§ Data listing
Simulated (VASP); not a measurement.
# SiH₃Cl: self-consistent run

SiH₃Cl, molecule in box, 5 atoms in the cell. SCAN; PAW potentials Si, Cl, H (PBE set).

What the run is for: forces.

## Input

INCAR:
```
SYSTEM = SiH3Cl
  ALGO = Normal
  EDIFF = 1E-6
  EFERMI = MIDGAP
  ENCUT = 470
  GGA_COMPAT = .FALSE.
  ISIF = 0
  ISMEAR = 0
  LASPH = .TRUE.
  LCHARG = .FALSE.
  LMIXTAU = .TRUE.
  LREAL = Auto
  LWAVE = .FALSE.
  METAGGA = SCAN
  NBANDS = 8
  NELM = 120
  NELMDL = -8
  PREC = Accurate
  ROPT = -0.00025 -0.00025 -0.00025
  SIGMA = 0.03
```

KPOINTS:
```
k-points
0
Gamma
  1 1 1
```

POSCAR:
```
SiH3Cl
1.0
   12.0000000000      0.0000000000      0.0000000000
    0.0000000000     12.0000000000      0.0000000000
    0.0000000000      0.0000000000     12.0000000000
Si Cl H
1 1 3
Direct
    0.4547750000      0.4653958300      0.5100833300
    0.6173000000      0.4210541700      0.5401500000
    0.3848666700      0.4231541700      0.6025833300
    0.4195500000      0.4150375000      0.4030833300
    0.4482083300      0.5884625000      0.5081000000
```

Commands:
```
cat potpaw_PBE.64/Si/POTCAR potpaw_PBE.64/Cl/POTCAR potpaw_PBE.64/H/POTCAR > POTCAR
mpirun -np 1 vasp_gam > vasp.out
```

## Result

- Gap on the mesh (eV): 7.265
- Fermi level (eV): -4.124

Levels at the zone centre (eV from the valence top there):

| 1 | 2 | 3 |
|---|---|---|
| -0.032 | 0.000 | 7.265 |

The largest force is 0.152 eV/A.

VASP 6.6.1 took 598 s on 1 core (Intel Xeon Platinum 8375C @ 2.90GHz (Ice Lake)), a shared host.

§ Brief
The response should be the listing above, limited to the lines between the one holding "0.000 | 7.265 |" and the one holding "The largest force is 0.152 eV/A.", inclusive, reproduced exactly.

§ Problem solution
| -0.032 | 0.000 | 7.265 |

The largest force is 0.152 eV/A.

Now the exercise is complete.